# Exercise:
Please quote exactly the opening lines of the data, from the first line to the one where "With one functional, cell" appears.

# Material supplied:
----------------------------------------
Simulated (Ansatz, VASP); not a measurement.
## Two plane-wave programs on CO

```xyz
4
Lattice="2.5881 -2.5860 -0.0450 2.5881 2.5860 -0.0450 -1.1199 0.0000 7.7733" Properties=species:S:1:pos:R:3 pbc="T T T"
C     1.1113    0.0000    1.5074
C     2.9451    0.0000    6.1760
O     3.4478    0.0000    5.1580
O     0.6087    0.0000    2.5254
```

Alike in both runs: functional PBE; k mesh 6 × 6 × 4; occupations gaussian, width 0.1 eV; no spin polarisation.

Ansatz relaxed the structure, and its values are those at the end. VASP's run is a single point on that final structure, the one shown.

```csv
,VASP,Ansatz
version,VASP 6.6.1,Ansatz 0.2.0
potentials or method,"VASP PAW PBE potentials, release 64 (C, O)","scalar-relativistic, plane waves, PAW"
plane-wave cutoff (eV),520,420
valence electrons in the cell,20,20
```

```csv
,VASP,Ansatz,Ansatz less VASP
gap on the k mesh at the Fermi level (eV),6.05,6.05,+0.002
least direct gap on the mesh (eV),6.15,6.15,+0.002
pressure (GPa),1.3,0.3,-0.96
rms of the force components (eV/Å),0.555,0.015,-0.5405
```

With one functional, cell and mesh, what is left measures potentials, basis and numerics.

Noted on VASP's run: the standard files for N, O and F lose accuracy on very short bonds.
----------------------------------------

# Written answer:
Simulated (Ansatz, VASP); not a measurement.
## Two plane-wave programs on CO

```xyz
4
Lattice="2.5881 -2.5860 -0.0450 2.5881 2.5860 -0.0450 -1.1199 0.0000 7.7733" Properties=species:S:1:pos:R:3 pbc="T T T"
C     1.1113    0.0000    1.5074
C     2.9451    0.0000    6.1760
O     3.4478    0.0000    5.1580
O     0.6087    0.0000    2.5254
```

Alike in both runs: functional PBE; k mesh 6 × 6 × 4; occupations gaussian, width 0.1 eV; no spin polarisation.

Ansatz relaxed the structure, and its values are those at the end. VASP's run is a single point on that final structure, the one shown.

```csv
,VASP,Ansatz
version,VASP 6.6.1,Ansatz 0.2.0
potentials or method,"VASP PAW PBE potentials, release 64 (C, O)","scalar-relativistic, plane waves, PAW"
plane-wave cutoff (eV),520,420
valence electrons in the cell,20,20
```

```csv
,VASP,Ansatz,Ansatz less VASP
gap on the k mesh at the Fermi level (eV),6.05,6.05,+0.002
least direct gap on the mesh (eV),6.15,6.15,+0.002
pressure (GPa),1.3,0.3,-0.96
rms of the force components (eV/Å),0.555,0.015,-0.5405
```

With one functional, cell and mesh, what is left measures potentials, basis and numerics.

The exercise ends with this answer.